◆ Work order ◆
Each of the records below must be reproduced exactly.

==================================================
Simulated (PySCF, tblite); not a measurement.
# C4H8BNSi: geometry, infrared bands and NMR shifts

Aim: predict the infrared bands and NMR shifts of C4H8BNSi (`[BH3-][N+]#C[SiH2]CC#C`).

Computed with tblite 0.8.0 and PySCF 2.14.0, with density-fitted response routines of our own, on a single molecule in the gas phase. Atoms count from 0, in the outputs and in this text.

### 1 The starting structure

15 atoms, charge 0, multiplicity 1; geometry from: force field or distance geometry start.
==================================================

◆ Worked solution ◆
Simulated (PySCF, tblite); not a measurement.
# C4H8BNSi: geometry, infrared bands and NMR shifts

Aim: predict the infrared bands and NMR shifts of C4H8BNSi (`[BH3-][N+]#C[SiH2]CC#C`).

Computed with tblite 0.8.0 and PySCF 2.14.0, with density-fitted response routines of our own, on a single molecule in the gas phase. Atoms count from 0, in the outputs and in this text.

### 1 The starting structure

15 atoms, charge 0, multiplicity 1; geometry from: force field or distance geometry start.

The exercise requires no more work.